_Work order:_ Nothing may be left out or changed. Print every entry.

_Supplied material:_
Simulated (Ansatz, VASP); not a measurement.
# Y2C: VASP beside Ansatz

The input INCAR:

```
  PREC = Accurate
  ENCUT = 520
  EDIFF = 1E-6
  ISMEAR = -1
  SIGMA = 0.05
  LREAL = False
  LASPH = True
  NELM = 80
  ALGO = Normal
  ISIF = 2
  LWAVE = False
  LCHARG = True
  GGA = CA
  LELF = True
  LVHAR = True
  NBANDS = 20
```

_Answer space:_
Simulated (Ansatz, VASP); not a measurement.
# Y2C: VASP beside Ansatz

The input INCAR:

```
  PREC = Accurate
  ENCUT = 520
  EDIFF = 1E-6
  ISMEAR = -1
  SIGMA = 0.05
  LREAL = False
  LASPH = True
  NELM = 80
  ALGO = Normal
  ISIF = 2
  LWAVE = False
  LCHARG = True
  GGA = CA
  LELF = True
  LVHAR = True
  NBANDS = 20
```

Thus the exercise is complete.